*** DATASET RECORDS ***

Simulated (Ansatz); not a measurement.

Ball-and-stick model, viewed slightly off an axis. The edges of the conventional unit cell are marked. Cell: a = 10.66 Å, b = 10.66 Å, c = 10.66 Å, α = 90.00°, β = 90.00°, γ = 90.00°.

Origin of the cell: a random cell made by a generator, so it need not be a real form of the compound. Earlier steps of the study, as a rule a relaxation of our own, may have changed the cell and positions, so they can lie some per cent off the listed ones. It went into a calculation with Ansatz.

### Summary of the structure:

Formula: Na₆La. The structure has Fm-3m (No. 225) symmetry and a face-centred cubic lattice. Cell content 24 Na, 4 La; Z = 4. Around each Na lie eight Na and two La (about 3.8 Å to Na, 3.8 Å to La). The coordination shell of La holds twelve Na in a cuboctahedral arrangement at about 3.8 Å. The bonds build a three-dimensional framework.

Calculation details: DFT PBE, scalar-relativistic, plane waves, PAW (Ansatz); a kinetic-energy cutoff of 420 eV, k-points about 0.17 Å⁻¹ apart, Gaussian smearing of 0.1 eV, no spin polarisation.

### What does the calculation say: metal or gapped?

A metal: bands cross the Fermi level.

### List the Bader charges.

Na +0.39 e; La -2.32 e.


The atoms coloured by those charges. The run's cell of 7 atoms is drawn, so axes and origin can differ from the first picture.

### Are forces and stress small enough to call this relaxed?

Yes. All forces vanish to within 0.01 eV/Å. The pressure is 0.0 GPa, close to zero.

*** End of DATASET RECORDS ***

Each line from the top of the material above, through the one that contains "The atoms coloured", should be restated word for word.

Simulated (Ansatz); not a measurement.

Ball-and-stick model, viewed slightly off an axis. The edges of the conventional unit cell are marked. Cell: a = 10.66 Å, b = 10.66 Å, c = 10.66 Å, α = 90.00°, β = 90.00°, γ = 90.00°.

Origin of the cell: a random cell made by a generator, so it need not be a real form of the compound. Earlier steps of the study, as a rule a relaxation of our own, may have changed the cell and positions, so they can lie some per cent off the listed ones. It went into a calculation with Ansatz.

### Summary of the structure:

Formula: Na₆La. The structure has Fm-3m (No. 225) symmetry and a face-centred cubic lattice. Cell content 24 Na, 4 La; Z = 4. Around each Na lie eight Na and two La (about 3.8 Å to Na, 3.8 Å to La). The coordination shell of La holds twelve Na in a cuboctahedral arrangement at about 3.8 Å. The bonds build a three-dimensional framework.

Calculation details: DFT PBE, scalar-relativistic, plane waves, PAW (Ansatz); a kinetic-energy cutoff of 420 eV, k-points about 0.17 Å⁻¹ apart, Gaussian smearing of 0.1 eV, no spin polarisation.

### What does the calculation say: metal or gapped?

A metal: bands cross the Fermi level.

### List the Bader charges.

Na +0.39 e; La -2.32 e.


The atoms coloured by those charges. The run's cell of 7 atoms is drawn, so axes and origin can differ from the first picture.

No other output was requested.